─── INFORMATION GIVEN
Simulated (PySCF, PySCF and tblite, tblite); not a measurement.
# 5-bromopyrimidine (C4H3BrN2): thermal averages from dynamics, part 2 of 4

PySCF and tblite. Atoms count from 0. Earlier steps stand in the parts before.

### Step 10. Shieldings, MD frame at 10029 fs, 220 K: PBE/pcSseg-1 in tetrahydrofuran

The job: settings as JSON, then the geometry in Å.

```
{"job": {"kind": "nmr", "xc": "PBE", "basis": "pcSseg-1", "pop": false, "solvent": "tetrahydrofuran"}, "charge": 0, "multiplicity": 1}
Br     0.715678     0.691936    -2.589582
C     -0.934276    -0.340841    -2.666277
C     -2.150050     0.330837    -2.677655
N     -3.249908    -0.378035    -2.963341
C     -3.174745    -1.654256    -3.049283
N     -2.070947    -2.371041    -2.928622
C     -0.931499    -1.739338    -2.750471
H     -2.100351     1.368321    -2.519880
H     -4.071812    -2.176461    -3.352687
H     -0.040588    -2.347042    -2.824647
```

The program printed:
──────

* ACTION ITEM:
Without changing anything, quote the lines from the top of the data to the line that contains "The job: settings", including that line.

* TASK SOLUTION:
Simulated (PySCF, PySCF and tblite, tblite); not a measurement.
# 5-bromopyrimidine (C4H3BrN2): thermal averages from dynamics, part 2 of 4

PySCF and tblite. Atoms count from 0. Earlier steps stand in the parts before.

### Step 10. Shieldings, MD frame at 10029 fs, 220 K: PBE/pcSseg-1 in tetrahydrofuran

The job: settings as JSON, then the geometry in Å.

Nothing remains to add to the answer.